REQUIRED ACTION -> Whether an entry is long or short, retype it exactly.

[DATA — start]

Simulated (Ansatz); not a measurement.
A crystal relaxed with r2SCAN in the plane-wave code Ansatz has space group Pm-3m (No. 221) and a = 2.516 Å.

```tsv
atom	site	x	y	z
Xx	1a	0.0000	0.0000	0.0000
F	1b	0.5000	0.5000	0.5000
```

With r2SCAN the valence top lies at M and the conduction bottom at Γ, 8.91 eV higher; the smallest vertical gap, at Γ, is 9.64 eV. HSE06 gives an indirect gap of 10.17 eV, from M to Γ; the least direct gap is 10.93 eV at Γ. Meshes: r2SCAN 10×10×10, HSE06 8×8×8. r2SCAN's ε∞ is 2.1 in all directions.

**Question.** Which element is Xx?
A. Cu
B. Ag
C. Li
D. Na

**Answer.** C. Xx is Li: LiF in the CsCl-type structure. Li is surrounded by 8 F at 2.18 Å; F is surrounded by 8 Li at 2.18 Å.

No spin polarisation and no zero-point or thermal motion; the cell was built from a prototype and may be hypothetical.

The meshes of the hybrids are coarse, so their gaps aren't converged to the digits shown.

[DATA — finish]

ANSWER BOX ->
Simulated (Ansatz); not a measurement.
A crystal relaxed with r2SCAN in the plane-wave code Ansatz has space group Pm-3m (No. 221) and a = 2.516 Å.

```tsv
atom	site	x	y	z
Xx	1a	0.0000	0.0000	0.0000
F	1b	0.5000	0.5000	0.5000
```

With r2SCAN the valence top lies at M and the conduction bottom at Γ, 8.91 eV higher; the smallest vertical gap, at Γ, is 9.64 eV. HSE06 gives an indirect gap of 10.17 eV, from M to Γ; the least direct gap is 10.93 eV at Γ. Meshes: r2SCAN 10×10×10, HSE06 8×8×8. r2SCAN's ε∞ is 2.1 in all directions.

**Question.** Which element is Xx?
A. Cu
B. Ag
C. Li
D. Na

**Answer.** C. Xx is Li: LiF in the CsCl-type structure. Li is surrounded by 8 F at 2.18 Å; F is surrounded by 8 Li at 2.18 Å.

No spin polarisation and no zero-point or thermal motion; the cell was built from a prototype and may be hypothetical.

The meshes of the hybrids are coarse, so their gaps aren't converged to the digits shown.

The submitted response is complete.